## [Raw data]
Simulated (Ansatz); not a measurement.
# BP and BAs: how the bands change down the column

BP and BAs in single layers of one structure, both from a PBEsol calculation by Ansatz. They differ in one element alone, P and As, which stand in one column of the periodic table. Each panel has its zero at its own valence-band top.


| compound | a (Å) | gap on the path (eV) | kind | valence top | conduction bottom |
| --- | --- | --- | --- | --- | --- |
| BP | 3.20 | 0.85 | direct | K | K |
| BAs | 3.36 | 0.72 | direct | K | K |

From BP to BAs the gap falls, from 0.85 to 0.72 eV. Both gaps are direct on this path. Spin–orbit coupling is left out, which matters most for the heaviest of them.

## [Assignment]
Output, unchanged, the lines of the listing above from the first one through the one holding "# BP and BAs: how". Leave out every line after it.

## [Answer area]
Simulated (Ansatz); not a measurement.
# BP and BAs: how the bands change down the column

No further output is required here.